============================================================

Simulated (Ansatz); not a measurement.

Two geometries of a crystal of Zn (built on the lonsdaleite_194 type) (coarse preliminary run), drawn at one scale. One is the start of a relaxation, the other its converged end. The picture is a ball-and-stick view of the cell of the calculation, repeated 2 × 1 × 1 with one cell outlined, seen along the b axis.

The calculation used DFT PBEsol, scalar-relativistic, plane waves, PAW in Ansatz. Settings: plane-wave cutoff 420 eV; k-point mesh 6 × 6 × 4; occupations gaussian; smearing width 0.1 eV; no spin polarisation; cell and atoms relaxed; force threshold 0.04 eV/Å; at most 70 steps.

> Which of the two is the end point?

============================================================

Work item: Copy out only the lines running from the beginning of the data to the line with "Two geometries of", both ends included.

Answer area:
Simulated (Ansatz); not a measurement.

Two geometries of a crystal of Zn (built on the lonsdaleite_194 type) (coarse preliminary run), drawn at one scale. One is the start of a relaxation, the other its converged end. The picture is a ball-and-stick view of the cell of the calculation, repeated 2 × 1 × 1 with one cell outlined, seen along the b axis.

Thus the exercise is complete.